## WORK ORDER:
The reply should be an exact transcription of every record.

## DATASET:
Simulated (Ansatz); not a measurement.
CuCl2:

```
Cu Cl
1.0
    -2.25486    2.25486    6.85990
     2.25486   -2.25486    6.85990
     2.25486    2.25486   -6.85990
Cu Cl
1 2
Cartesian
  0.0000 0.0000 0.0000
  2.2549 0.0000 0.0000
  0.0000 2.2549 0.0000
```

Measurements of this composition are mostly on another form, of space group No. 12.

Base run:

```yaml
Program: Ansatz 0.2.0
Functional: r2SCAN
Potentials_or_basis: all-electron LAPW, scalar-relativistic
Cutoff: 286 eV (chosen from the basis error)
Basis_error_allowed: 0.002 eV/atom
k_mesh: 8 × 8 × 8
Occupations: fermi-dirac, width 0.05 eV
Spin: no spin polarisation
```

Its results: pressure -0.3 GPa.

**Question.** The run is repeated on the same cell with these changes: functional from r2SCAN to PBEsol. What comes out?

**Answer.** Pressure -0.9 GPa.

## SOLUTION:
Simulated (Ansatz); not a measurement.
CuCl2:

```
Cu Cl
1.0
    -2.25486    2.25486    6.85990
     2.25486   -2.25486    6.85990
     2.25486    2.25486   -6.85990
Cu Cl
1 2
Cartesian
  0.0000 0.0000 0.0000
  2.2549 0.0000 0.0000
  0.0000 2.2549 0.0000
```

Measurements of this composition are mostly on another form, of space group No. 12.

Base run:

```yaml
Program: Ansatz 0.2.0
Functional: r2SCAN
Potentials_or_basis: all-electron LAPW, scalar-relativistic
Cutoff: 286 eV (chosen from the basis error)
Basis_error_allowed: 0.002 eV/atom
k_mesh: 8 × 8 × 8
Occupations: fermi-dirac, width 0.05 eV
Spin: no spin polarisation
```

Its results: pressure -0.3 GPa.

**Question.** The run is repeated on the same cell with these changes: functional from r2SCAN to PBEsol. What comes out?

**Answer.** Pressure -0.9 GPa.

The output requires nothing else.